**Source material**
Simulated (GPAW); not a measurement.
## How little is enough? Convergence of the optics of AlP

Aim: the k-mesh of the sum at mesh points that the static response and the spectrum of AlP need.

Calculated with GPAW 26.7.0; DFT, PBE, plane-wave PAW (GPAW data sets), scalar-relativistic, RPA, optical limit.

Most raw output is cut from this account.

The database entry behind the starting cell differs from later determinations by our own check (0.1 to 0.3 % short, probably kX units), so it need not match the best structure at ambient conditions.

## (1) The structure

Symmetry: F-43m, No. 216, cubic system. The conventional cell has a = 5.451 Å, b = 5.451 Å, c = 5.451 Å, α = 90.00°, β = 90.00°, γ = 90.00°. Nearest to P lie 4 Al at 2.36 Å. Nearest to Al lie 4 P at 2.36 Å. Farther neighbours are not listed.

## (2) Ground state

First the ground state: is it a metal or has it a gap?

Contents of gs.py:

**Work instruction**
The listing must be repeated in full, with nothing altered.

**Exercise result**
Simulated (GPAW); not a measurement.
## How little is enough? Convergence of the optics of AlP

Aim: the k-mesh of the sum at mesh points that the static response and the spectrum of AlP need.

Calculated with GPAW 26.7.0; DFT, PBE, plane-wave PAW (GPAW data sets), scalar-relativistic, RPA, optical limit.

Most raw output is cut from this account.

The database entry behind the starting cell differs from later determinations by our own check (0.1 to 0.3 % short, probably kX units), so it need not match the best structure at ambient conditions.

## (1) The structure

Symmetry: F-43m, No. 216, cubic system. The conventional cell has a = 5.451 Å, b = 5.451 Å, c = 5.451 Å, α = 90.00°, β = 90.00°, γ = 90.00°. Nearest to P lie 4 Al at 2.36 Å. Nearest to Al lie 4 P at 2.36 Å. Farther neighbours are not listed.

## (2) Ground state

First the ground state: is it a metal or has it a gap?

Contents of gs.py:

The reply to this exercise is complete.